** BRIEF **
Only one stretch of the records below is wanted: the lines from the one holding "Correlated levels freeze the cores." through the one holding "- R-MP2/6-31G, energy". Return it exactly, both ends included.

** ENTRIES PROVIDED **
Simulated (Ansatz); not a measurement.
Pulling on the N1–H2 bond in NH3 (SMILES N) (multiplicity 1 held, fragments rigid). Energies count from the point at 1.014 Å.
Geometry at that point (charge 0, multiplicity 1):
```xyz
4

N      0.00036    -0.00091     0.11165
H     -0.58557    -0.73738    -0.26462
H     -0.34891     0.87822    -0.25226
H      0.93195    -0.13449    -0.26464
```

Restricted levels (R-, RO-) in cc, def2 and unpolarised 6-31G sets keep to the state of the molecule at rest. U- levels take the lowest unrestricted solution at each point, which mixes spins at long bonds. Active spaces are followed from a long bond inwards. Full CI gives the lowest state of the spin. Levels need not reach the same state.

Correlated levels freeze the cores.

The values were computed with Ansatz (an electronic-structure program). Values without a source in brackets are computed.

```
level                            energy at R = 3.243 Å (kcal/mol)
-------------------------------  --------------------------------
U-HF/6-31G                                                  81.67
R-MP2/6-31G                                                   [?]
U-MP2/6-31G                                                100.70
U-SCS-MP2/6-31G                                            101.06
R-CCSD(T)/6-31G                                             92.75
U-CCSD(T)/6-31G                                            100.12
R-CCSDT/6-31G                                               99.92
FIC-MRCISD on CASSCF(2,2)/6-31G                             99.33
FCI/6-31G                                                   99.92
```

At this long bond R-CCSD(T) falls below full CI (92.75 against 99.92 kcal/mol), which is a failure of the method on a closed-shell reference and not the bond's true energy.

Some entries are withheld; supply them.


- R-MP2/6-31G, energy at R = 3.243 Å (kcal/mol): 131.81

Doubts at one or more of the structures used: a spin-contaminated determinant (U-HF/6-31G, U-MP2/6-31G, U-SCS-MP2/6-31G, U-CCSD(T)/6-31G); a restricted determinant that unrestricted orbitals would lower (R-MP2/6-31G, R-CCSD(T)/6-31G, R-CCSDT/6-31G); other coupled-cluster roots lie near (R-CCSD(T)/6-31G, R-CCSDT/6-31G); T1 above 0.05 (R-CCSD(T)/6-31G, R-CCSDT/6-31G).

** EXERCISE ANSWER **
Correlated levels freeze the cores.

The values were computed with Ansatz (an electronic-structure program). Values without a source in brackets are computed.

```
level                            energy at R = 3.243 Å (kcal/mol)
-------------------------------  --------------------------------
U-HF/6-31G                                                  81.67
R-MP2/6-31G                                                   [?]
U-MP2/6-31G                                                100.70
U-SCS-MP2/6-31G                                            101.06
R-CCSD(T)/6-31G                                             92.75
U-CCSD(T)/6-31G                                            100.12
R-CCSDT/6-31G                                               99.92
FIC-MRCISD on CASSCF(2,2)/6-31G                             99.33
FCI/6-31G                                                   99.92
```

At this long bond R-CCSD(T) falls below full CI (92.75 against 99.92 kcal/mol), which is a failure of the method on a closed-shell reference and not the bond's true energy.

Some entries are withheld; supply them.


- R-MP2/6-31G, energy at R = 3.243 Å (kcal/mol): 131.81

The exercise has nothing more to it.